[SUPPLIED ENTRIES — start]
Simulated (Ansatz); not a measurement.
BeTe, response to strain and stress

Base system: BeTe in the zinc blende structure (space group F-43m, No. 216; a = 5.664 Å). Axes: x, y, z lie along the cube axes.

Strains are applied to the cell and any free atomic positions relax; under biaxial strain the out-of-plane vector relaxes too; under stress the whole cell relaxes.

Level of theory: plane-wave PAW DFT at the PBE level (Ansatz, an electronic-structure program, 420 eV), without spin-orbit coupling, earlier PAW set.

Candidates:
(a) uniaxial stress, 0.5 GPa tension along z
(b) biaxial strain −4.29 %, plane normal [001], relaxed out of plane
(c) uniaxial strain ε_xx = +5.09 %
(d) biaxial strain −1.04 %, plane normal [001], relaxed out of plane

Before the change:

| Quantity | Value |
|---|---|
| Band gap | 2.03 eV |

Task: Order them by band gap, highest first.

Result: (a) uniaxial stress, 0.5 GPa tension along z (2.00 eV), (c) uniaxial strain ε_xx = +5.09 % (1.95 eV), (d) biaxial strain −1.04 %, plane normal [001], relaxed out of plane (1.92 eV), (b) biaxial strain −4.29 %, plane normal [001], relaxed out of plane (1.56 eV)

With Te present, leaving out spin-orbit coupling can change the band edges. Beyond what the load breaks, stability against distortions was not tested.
[SUPPLIED ENTRIES — finish]

> WORK TASK:
Print, unaltered, every line from the beginning of the material down to the line with "Task: Order them by band gap, highest first.".

> WRITTEN RESPONSE:
Simulated (Ansatz); not a measurement.
BeTe, response to strain and stress

Base system: BeTe in the zinc blende structure (space group F-43m, No. 216; a = 5.664 Å). Axes: x, y, z lie along the cube axes.

Strains are applied to the cell and any free atomic positions relax; under biaxial strain the out-of-plane vector relaxes too; under stress the whole cell relaxes.

Level of theory: plane-wave PAW DFT at the PBE level (Ansatz, an electronic-structure program, 420 eV), without spin-orbit coupling, earlier PAW set.

Candidates:
(a) uniaxial stress, 0.5 GPa tension along z
(b) biaxial strain −4.29 %, plane normal [001], relaxed out of plane
(c) uniaxial strain ε_xx = +5.09 %
(d) biaxial strain −1.04 %, plane normal [001], relaxed out of plane

Before the change:

| Quantity | Value |
|---|---|
| Band gap | 2.03 eV |

Task: Order them by band gap, highest first.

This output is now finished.